......

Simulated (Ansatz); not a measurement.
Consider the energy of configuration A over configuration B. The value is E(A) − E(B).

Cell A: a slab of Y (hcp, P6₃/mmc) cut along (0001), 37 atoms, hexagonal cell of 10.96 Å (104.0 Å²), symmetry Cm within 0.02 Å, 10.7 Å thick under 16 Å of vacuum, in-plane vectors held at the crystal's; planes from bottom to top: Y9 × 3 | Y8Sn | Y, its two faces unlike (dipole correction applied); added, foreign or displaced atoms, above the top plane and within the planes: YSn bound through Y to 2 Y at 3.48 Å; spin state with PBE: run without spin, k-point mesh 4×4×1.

......

*REQUIREMENT*
A verbatim transcription is required: the first line of the listing, the line containing "Consider the energy", and every line between them.

*RESPONSE*
Simulated (Ansatz); not a measurement.
Consider the energy of configuration A over configuration B. The value is E(A) − E(B).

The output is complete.